*** Block opens ***

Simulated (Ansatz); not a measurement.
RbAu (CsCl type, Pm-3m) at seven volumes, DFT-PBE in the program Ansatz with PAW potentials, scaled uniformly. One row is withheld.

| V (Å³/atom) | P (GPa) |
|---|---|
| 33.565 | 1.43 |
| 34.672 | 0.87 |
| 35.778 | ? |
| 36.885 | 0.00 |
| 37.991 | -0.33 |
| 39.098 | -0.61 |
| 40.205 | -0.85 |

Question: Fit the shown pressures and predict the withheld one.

*** Block closes ***

## [Work order]
Repeat the material word for word, in full.

## [Problem solution]
Simulated (Ansatz); not a measurement.
RbAu (CsCl type, Pm-3m) at seven volumes, DFT-PBE in the program Ansatz with PAW potentials, scaled uniformly. One row is withheld.

| V (Å³/atom) | P (GPa) |
|---|---|
| 33.565 | 1.43 |
| 34.672 | 0.87 |
| 35.778 | ? |
| 36.885 | 0.00 |
| 37.991 | -0.33 |
| 39.098 | -0.61 |
| 40.205 | -0.85 |

Question: Fit the shown pressures and predict the withheld one.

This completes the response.